**ENTRIES SUPPLIED**:
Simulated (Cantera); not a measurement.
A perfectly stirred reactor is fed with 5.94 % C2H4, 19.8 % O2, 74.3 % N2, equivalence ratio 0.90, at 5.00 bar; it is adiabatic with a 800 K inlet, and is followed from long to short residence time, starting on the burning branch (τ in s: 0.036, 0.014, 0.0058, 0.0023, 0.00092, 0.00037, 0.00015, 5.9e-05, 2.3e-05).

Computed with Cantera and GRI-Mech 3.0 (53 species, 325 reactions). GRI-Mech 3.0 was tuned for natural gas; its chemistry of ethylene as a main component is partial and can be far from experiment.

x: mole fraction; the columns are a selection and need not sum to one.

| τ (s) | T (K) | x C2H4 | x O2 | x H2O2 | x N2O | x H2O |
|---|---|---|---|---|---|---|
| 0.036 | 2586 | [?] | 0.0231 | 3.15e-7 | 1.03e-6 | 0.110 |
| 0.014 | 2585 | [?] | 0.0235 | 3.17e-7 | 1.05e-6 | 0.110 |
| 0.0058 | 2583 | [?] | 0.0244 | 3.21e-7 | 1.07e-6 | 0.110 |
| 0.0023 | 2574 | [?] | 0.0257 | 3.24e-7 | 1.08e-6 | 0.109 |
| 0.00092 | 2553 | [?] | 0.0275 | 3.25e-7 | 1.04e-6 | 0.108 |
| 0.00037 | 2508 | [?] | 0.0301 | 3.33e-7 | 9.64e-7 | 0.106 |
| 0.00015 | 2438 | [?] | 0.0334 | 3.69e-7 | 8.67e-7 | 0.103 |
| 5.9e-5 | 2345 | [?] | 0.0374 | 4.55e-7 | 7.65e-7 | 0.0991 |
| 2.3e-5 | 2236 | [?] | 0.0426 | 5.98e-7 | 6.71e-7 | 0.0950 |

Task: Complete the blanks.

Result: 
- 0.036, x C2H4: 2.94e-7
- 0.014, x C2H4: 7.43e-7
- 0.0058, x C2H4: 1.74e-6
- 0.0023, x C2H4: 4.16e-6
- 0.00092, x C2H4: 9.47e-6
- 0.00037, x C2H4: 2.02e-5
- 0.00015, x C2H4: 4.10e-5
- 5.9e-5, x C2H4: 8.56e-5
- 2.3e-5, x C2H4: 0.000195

**ACTION ITEM**: Output the listing above word for word, from the opening line through the line that contains "- 5.9e-5, x C2H4: 8.56e-5", and leave out everything after it.

**YOUR SOLUTION**:
Simulated (Cantera); not a measurement.
A perfectly stirred reactor is fed with 5.94 % C2H4, 19.8 % O2, 74.3 % N2, equivalence ratio 0.90, at 5.00 bar; it is adiabatic with a 800 K inlet, and is followed from long to short residence time, starting on the burning branch (τ in s: 0.036, 0.014, 0.0058, 0.0023, 0.00092, 0.00037, 0.00015, 5.9e-05, 2.3e-05).

Computed with Cantera and GRI-Mech 3.0 (53 species, 325 reactions). GRI-Mech 3.0 was tuned for natural gas; its chemistry of ethylene as a main component is partial and can be far from experiment.

x: mole fraction; the columns are a selection and need not sum to one.

| τ (s) | T (K) | x C2H4 | x O2 | x H2O2 | x N2O | x H2O |
|---|---|---|---|---|---|---|
| 0.036 | 2586 | [?] | 0.0231 | 3.15e-7 | 1.03e-6 | 0.110 |
| 0.014 | 2585 | [?] | 0.0235 | 3.17e-7 | 1.05e-6 | 0.110 |
| 0.0058 | 2583 | [?] | 0.0244 | 3.21e-7 | 1.07e-6 | 0.110 |
| 0.0023 | 2574 | [?] | 0.0257 | 3.24e-7 | 1.08e-6 | 0.109 |
| 0.00092 | 2553 | [?] | 0.0275 | 3.25e-7 | 1.04e-6 | 0.108 |
| 0.00037 | 2508 | [?] | 0.0301 | 3.33e-7 | 9.64e-7 | 0.106 |
| 0.00015 | 2438 | [?] | 0.0334 | 3.69e-7 | 8.67e-7 | 0.103 |
| 5.9e-5 | 2345 | [?] | 0.0374 | 4.55e-7 | 7.65e-7 | 0.0991 |
| 2.3e-5 | 2236 | [?] | 0.0426 | 5.98e-7 | 6.71e-7 | 0.0950 |

Task: Complete the blanks.

Result: 
- 0.036, x C2H4: 2.94e-7
- 0.014, x C2H4: 7.43e-7
- 0.0058, x C2H4: 1.74e-6
- 0.0023, x C2H4: 4.16e-6
- 0.00092, x C2H4: 9.47e-6
- 0.00037, x C2H4: 2.02e-5
- 0.00015, x C2H4: 4.10e-5
- 5.9e-5, x C2H4: 8.56e-5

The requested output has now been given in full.